Dataset excerpts:
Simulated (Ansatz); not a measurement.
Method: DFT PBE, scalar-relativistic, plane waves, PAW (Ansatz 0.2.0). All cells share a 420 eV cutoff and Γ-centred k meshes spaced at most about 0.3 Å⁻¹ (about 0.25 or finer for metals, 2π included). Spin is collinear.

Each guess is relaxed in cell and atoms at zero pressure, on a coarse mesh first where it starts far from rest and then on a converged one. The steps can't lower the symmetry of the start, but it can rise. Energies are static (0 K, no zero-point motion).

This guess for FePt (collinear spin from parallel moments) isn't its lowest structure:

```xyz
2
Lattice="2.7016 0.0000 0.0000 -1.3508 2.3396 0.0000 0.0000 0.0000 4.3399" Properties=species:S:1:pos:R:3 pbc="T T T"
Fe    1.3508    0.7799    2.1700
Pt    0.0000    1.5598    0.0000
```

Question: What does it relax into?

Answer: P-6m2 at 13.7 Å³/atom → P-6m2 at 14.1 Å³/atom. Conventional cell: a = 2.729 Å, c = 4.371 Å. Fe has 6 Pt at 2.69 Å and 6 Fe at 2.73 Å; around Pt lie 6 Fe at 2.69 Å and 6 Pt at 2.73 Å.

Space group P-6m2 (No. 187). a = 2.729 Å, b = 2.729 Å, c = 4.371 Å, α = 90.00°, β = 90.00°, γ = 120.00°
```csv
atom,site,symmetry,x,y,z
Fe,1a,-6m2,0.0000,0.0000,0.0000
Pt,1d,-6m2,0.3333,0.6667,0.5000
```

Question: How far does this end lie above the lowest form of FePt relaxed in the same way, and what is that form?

Exercise: In full and without edits, return the listing.

Reply:
Simulated (Ansatz); not a measurement.
Method: DFT PBE, scalar-relativistic, plane waves, PAW (Ansatz 0.2.0). All cells share a 420 eV cutoff and Γ-centred k meshes spaced at most about 0.3 Å⁻¹ (about 0.25 or finer for metals, 2π included). Spin is collinear.

Each guess is relaxed in cell and atoms at zero pressure, on a coarse mesh first where it starts far from rest and then on a converged one. The steps can't lower the symmetry of the start, but it can rise. Energies are static (0 K, no zero-point motion).

This guess for FePt (collinear spin from parallel moments) isn't its lowest structure:

```xyz
2
Lattice="2.7016 0.0000 0.0000 -1.3508 2.3396 0.0000 0.0000 0.0000 4.3399" Properties=species:S:1:pos:R:3 pbc="T T T"
Fe    1.3508    0.7799    2.1700
Pt    0.0000    1.5598    0.0000
```

Question: What does it relax into?

Answer: P-6m2 at 13.7 Å³/atom → P-6m2 at 14.1 Å³/atom. Conventional cell: a = 2.729 Å, c = 4.371 Å. Fe has 6 Pt at 2.69 Å and 6 Fe at 2.73 Å; around Pt lie 6 Fe at 2.69 Å and 6 Pt at 2.73 Å.

Space group P-6m2 (No. 187). a = 2.729 Å, b = 2.729 Å, c = 4.371 Å, α = 90.00°, β = 90.00°, γ = 120.00°
```csv
atom,site,symmetry,x,y,z
Fe,1a,-6m2,0.0000,0.0000,0.0000
Pt,1d,-6m2,0.3333,0.6667,0.5000
```

Question: How far does this end lie above the lowest form of FePt relaxed in the same way, and what is that form?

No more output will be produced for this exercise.